§ **Work order**: In the entries below, the lines from the one with "(The calculation used" through the one with "No spin polarisation in the result." are to be copied exactly; both ends count.

§ **Dataset entries**:
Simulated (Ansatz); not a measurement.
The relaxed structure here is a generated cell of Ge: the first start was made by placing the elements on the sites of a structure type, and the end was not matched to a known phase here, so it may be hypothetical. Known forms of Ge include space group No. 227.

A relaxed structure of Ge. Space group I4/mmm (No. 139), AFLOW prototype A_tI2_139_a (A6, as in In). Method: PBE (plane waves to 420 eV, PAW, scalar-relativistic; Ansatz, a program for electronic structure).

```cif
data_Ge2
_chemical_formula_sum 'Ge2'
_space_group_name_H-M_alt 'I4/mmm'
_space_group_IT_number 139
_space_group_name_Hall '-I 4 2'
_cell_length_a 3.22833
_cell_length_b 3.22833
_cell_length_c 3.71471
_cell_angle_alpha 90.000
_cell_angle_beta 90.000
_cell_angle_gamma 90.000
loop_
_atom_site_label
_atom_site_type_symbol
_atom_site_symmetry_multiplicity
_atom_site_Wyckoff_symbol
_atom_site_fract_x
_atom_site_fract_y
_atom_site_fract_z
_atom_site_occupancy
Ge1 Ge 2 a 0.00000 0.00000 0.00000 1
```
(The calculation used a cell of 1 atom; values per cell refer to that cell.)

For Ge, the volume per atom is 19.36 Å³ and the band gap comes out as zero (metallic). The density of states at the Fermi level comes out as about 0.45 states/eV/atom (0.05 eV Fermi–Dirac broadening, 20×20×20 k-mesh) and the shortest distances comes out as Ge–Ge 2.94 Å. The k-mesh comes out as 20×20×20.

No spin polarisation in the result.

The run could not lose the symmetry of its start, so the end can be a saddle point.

§ **Task solution**:
(The calculation used a cell of 1 atom; values per cell refer to that cell.)

For Ge, the volume per atom is 19.36 Å³ and the band gap comes out as zero (metallic). The density of states at the Fermi level comes out as about 0.45 states/eV/atom (0.05 eV Fermi–Dirac broadening, 20×20×20 k-mesh) and the shortest distances comes out as Ge–Ge 2.94 Å. The k-mesh comes out as 20×20×20.

No spin polarisation in the result.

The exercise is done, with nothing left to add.